§ **Requirement**
Up to and including the line with "## (1) Set-up", output the records exactly as they appear.

*** Data supplied Section Begins ***

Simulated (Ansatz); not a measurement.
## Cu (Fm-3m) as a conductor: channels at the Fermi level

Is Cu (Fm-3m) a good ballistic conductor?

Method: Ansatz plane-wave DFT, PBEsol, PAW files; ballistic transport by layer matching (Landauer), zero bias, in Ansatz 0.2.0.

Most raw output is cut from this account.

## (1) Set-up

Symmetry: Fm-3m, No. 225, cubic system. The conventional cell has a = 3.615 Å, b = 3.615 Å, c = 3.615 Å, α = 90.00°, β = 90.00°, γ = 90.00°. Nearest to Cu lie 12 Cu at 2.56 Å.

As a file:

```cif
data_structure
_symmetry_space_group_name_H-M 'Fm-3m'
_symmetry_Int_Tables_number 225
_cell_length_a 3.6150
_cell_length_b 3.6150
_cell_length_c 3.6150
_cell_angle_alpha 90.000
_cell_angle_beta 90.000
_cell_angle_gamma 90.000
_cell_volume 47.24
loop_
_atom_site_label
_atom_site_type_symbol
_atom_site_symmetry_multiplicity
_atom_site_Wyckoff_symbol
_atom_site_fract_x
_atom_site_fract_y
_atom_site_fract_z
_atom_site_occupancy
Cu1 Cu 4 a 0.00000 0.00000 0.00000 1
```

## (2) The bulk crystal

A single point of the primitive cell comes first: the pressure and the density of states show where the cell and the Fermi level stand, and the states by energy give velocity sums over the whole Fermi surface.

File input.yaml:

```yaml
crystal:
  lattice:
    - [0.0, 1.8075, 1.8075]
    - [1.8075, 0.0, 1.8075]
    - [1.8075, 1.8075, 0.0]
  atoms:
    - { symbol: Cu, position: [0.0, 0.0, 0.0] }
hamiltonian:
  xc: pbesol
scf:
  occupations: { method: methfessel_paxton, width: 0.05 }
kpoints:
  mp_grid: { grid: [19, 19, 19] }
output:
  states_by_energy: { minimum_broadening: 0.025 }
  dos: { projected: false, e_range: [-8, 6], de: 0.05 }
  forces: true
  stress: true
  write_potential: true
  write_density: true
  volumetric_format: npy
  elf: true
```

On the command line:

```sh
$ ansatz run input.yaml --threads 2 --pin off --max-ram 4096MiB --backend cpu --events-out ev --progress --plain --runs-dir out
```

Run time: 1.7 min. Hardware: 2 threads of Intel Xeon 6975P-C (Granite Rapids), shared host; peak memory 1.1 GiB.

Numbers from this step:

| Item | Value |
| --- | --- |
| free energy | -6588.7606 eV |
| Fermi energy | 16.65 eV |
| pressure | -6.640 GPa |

*** Data supplied Section Ends ***

§ **Expected answer**
Simulated (Ansatz); not a measurement.
## Cu (Fm-3m) as a conductor: channels at the Fermi level

Is Cu (Fm-3m) a good ballistic conductor?

Method: Ansatz plane-wave DFT, PBEsol, PAW files; ballistic transport by layer matching (Landauer), zero bias, in Ansatz 0.2.0.

Most raw output is cut from this account.

## (1) Set-up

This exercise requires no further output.